_Assigned task_: Reproduce only the lines of the material below that start at the line containing "cell | 70 | 86 |" and stop at the line containing "5.898 | +0.0563 |". Keep both end lines.

-=-=-

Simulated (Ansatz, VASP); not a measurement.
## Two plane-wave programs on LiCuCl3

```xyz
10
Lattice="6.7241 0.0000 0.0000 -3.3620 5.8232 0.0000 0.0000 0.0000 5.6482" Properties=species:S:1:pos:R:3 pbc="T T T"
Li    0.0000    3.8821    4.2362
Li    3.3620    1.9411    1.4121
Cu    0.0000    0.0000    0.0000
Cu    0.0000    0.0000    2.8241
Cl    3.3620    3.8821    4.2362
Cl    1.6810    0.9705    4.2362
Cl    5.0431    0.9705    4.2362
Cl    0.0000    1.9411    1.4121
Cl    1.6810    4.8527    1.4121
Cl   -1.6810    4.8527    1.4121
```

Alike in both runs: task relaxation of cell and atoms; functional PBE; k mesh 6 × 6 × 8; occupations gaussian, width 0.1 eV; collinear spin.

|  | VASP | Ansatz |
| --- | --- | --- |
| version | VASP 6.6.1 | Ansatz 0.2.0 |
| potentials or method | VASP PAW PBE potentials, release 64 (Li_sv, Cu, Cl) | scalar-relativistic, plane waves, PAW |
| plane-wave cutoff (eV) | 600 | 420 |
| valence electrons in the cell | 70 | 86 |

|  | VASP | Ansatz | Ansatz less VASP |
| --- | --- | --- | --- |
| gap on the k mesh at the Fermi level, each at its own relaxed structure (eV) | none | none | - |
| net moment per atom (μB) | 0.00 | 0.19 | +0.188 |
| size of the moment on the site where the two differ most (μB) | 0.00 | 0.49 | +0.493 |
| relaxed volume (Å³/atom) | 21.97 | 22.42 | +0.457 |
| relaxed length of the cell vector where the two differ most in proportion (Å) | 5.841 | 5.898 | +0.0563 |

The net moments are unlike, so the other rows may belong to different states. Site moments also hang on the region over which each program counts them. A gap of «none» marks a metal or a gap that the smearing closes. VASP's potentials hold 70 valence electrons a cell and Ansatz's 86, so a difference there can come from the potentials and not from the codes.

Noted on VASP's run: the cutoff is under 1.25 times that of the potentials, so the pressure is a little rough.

-=-=-

_Written answer_:
| valence electrons in the cell | 70 | 86 |

|  | VASP | Ansatz | Ansatz less VASP |
| --- | --- | --- | --- |
| gap on the k mesh at the Fermi level, each at its own relaxed structure (eV) | none | none | - |
| net moment per atom (μB) | 0.00 | 0.19 | +0.188 |
| size of the moment on the site where the two differ most (μB) | 0.00 | 0.49 | +0.493 |
| relaxed volume (Å³/atom) | 21.97 | 22.42 | +0.457 |
| relaxed length of the cell vector where the two differ most in proportion (Å) | 5.841 | 5.898 | +0.0563 |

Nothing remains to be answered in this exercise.